__Assignment__
Restate the records exactly. Include all of them.

__Supplied entries__
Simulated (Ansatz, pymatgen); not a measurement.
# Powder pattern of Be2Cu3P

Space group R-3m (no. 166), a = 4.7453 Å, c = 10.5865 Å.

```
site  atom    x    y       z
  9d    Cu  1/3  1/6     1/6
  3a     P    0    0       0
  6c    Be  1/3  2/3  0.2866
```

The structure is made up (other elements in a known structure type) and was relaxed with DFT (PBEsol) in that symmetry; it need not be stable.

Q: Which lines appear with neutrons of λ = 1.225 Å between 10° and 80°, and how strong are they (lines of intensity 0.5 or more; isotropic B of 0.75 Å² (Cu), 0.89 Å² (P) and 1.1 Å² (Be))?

__Task result__
Simulated (Ansatz, pymatgen); not a measurement.
# Powder pattern of Be2Cu3P

Space group R-3m (no. 166), a = 4.7453 Å, c = 10.5865 Å.

```
site  atom    x    y       z
  9d    Cu  1/3  1/6     1/6
  3a     P    0    0       0
  6c    Be  1/3  2/3  0.2866
```

The structure is made up (other elements in a known structure type) and was relaxed with DFT (PBEsol) in that symmetry; it need not be stable.

Q: Which lines appear with neutrons of λ = 1.225 Å between 10° and 80°, and how strong are they (lines of intensity 0.5 or more; isotropic B of 0.75 Å² (Cu), 0.89 Å² (P) and 1.1 Å² (Be))?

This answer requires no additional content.